> Activity
Below are some entries. Repeat exactly the lines from the one with "Reaction: CHO (SMILES" through the one with "Each species at", and only those.

-- Opening Marker --
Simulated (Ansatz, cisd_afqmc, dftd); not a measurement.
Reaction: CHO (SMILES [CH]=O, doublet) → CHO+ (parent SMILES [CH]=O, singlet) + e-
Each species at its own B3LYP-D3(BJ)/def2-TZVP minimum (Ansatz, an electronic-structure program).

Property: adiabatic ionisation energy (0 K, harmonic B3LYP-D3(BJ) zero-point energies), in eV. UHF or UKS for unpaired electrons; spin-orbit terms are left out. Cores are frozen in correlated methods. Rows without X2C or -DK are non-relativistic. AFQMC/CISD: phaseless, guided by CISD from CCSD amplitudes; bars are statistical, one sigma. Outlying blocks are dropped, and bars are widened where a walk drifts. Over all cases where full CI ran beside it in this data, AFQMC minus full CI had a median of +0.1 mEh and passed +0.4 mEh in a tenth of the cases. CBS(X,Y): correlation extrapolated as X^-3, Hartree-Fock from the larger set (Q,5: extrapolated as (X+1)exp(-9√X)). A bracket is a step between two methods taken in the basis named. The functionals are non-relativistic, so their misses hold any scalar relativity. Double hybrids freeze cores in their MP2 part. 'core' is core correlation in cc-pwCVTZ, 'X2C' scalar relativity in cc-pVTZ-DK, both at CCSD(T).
-- Closing Marker --

> Problem solution
Reaction: CHO (SMILES [CH]=O, doublet) → CHO+ (parent SMILES [CH]=O, singlet) + e-
Each species at its own B3LYP-D3(BJ)/def2-TZVP minimum (Ansatz, an electronic-structure program).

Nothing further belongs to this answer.